*** Material shown ***
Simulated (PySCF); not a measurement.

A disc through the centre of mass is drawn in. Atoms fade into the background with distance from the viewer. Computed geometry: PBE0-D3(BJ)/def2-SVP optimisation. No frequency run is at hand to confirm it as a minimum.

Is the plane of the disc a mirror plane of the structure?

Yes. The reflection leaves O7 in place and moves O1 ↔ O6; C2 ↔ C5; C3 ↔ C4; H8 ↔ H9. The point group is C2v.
*** End of Material shown ***

- **Action item**
Repeat the data. Leave nothing out and change nothing.

- **Written answer**
Simulated (PySCF); not a measurement.

A disc through the centre of mass is drawn in. Atoms fade into the background with distance from the viewer. Computed geometry: PBE0-D3(BJ)/def2-SVP optimisation. No frequency run is at hand to confirm it as a minimum.

Is the plane of the disc a mirror plane of the structure?

Yes. The reflection leaves O7 in place and moves O1 ↔ O6; C2 ↔ C5; C3 ↔ C4; H8 ↔ H9. The point group is C2v.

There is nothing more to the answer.